### Action item
Only the lines from the start of the entries up to and including the line with "# H4Te2O8Cs2, r2SCAN: a" should be written out, exactly as they stand.

══ Stored data ══

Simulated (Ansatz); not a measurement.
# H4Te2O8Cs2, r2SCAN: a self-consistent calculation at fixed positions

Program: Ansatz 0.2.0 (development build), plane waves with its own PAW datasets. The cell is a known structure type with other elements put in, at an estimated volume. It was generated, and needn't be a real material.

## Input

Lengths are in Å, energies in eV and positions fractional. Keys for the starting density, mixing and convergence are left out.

═══

### Written response
Simulated (Ansatz); not a measurement.
# H4Te2O8Cs2, r2SCAN: a self-consistent calculation at fixed positions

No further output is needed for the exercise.